• _Recorded data_
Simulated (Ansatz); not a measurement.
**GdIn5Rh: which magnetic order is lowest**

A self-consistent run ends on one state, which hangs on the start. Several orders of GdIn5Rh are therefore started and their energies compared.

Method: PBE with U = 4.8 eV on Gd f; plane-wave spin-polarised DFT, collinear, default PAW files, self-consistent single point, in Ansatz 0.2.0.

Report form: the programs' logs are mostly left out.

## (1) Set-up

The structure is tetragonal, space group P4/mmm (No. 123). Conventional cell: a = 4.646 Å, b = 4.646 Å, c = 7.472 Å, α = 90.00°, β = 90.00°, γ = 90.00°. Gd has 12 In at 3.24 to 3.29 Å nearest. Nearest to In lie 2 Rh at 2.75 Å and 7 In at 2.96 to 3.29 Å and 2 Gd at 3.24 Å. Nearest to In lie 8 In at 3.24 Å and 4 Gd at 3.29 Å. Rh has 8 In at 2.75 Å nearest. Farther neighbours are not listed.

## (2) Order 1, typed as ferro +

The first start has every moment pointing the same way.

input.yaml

• _Work instruction_
Give back exactly the lines from the first line of the records through the line holding "The first start", including both of those lines and leaving out all others.

• _Task response_
Simulated (Ansatz); not a measurement.
**GdIn5Rh: which magnetic order is lowest**

A self-consistent run ends on one state, which hangs on the start. Several orders of GdIn5Rh are therefore started and their energies compared.

Method: PBE with U = 4.8 eV on Gd f; plane-wave spin-polarised DFT, collinear, default PAW files, self-consistent single point, in Ansatz 0.2.0.

Report form: the programs' logs are mostly left out.

## (1) Set-up

The structure is tetragonal, space group P4/mmm (No. 123). Conventional cell: a = 4.646 Å, b = 4.646 Å, c = 7.472 Å, α = 90.00°, β = 90.00°, γ = 90.00°. Gd has 12 In at 3.24 to 3.29 Å nearest. Nearest to In lie 2 Rh at 2.75 Å and 7 In at 2.96 to 3.29 Å and 2 Gd at 3.24 Å. Nearest to In lie 8 In at 3.24 Å and 4 Gd at 3.29 Å. Rh has 8 In at 2.75 Å nearest. Farther neighbours are not listed.

## (2) Order 1, typed as ferro +

The first start has every moment pointing the same way.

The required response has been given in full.